| ACTIVITY |
Your output should be the lines of the data that follow, reproduced exactly from the first through the line bearing "3 runs of the".

(DATA UNDER STUDY begins)
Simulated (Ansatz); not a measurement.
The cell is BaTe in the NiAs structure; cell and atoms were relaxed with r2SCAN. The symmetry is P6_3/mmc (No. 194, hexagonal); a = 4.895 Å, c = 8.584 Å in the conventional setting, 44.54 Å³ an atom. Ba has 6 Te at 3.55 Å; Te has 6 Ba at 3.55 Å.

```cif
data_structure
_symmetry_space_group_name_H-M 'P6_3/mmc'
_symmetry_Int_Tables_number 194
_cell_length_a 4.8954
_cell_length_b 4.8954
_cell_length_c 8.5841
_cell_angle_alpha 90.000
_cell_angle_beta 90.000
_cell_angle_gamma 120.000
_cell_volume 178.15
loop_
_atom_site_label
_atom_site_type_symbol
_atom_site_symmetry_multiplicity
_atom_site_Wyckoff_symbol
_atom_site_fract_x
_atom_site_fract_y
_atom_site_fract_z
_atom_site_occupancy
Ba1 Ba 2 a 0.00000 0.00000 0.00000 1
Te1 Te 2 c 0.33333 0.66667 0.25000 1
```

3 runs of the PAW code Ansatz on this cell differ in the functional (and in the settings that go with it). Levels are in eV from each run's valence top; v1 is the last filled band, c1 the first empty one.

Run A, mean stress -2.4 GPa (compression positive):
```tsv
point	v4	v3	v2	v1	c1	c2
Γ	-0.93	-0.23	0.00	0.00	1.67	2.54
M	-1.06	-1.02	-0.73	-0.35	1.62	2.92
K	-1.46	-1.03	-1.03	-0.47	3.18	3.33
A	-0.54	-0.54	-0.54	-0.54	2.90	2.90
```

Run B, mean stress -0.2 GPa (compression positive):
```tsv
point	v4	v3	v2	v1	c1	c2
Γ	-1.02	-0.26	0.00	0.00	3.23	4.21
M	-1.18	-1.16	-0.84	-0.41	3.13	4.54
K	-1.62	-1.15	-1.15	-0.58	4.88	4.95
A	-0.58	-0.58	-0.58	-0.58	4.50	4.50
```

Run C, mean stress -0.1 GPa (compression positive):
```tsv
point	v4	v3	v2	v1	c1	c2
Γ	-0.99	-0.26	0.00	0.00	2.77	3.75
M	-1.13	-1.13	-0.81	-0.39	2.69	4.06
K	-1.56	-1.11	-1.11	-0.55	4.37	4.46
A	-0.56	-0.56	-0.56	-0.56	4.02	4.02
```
(DATA UNDER STUDY ends)

| EXERCISE ANSWER |
Simulated (Ansatz); not a measurement.
The cell is BaTe in the NiAs structure; cell and atoms were relaxed with r2SCAN. The symmetry is P6_3/mmc (No. 194, hexagonal); a = 4.895 Å, c = 8.584 Å in the conventional setting, 44.54 Å³ an atom. Ba has 6 Te at 3.55 Å; Te has 6 Ba at 3.55 Å.

```cif
data_structure
_symmetry_space_group_name_H-M 'P6_3/mmc'
_symmetry_Int_Tables_number 194
_cell_length_a 4.8954
_cell_length_b 4.8954
_cell_length_c 8.5841
_cell_angle_alpha 90.000
_cell_angle_beta 90.000
_cell_angle_gamma 120.000
_cell_volume 178.15
loop_
_atom_site_label
_atom_site_type_symbol
_atom_site_symmetry_multiplicity
_atom_site_Wyckoff_symbol
_atom_site_fract_x
_atom_site_fract_y
_atom_site_fract_z
_atom_site_occupancy
Ba1 Ba 2 a 0.00000 0.00000 0.00000 1
Te1 Te 2 c 0.33333 0.66667 0.25000 1
```

3 runs of the PAW code Ansatz on this cell differ in the functional (and in the settings that go with it). Levels are in eV from each run's valence top; v1 is the last filled band, c1 the first empty one.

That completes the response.